SUPPLIED RECORDS
>>

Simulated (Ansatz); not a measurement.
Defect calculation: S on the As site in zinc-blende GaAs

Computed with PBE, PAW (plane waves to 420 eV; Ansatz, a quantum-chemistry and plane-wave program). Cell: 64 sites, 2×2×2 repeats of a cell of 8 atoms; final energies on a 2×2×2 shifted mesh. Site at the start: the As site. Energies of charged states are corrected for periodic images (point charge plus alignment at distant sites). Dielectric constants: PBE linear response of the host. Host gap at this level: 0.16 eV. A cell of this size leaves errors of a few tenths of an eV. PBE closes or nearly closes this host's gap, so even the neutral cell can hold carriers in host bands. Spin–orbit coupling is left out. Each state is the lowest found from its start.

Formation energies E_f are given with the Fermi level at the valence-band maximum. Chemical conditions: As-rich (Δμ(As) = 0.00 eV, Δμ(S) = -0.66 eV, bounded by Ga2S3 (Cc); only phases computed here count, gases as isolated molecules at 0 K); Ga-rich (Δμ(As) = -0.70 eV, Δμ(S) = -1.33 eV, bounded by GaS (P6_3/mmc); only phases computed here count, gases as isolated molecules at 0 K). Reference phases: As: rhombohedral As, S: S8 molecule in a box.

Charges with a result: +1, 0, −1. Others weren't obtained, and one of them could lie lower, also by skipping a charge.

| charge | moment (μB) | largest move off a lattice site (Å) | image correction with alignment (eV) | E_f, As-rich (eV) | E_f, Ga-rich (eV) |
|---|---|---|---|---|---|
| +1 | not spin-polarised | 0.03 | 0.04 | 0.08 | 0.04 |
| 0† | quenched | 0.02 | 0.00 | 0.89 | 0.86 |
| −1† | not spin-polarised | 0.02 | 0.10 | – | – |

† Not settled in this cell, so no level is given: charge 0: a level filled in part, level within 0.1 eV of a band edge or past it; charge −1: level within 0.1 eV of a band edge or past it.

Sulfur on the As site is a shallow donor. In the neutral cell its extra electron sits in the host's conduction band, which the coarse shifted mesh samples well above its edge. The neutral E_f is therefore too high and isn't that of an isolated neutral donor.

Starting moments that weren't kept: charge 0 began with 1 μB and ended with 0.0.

<<

EXERCISE
Using the entries above, give again exactly the lines from the line holding "Formation energies E_f" through the line holding "0.08 | 0.04 |". Include both end lines and nothing else.

WRITTEN SOLUTION
Formation energies E_f are given with the Fermi level at the valence-band maximum. Chemical conditions: As-rich (Δμ(As) = 0.00 eV, Δμ(S) = -0.66 eV, bounded by Ga2S3 (Cc); only phases computed here count, gases as isolated molecules at 0 K); Ga-rich (Δμ(As) = -0.70 eV, Δμ(S) = -1.33 eV, bounded by GaS (P6_3/mmc); only phases computed here count, gases as isolated molecules at 0 K). Reference phases: As: rhombohedral As, S: S8 molecule in a box.

Charges with a result: +1, 0, −1. Others weren't obtained, and one of them could lie lower, also by skipping a charge.

| charge | moment (μB) | largest move off a lattice site (Å) | image correction with alignment (eV) | E_f, As-rich (eV) | E_f, Ga-rich (eV) |
|---|---|---|---|---|---|
| +1 | not spin-polarised | 0.03 | 0.04 | 0.08 | 0.04 |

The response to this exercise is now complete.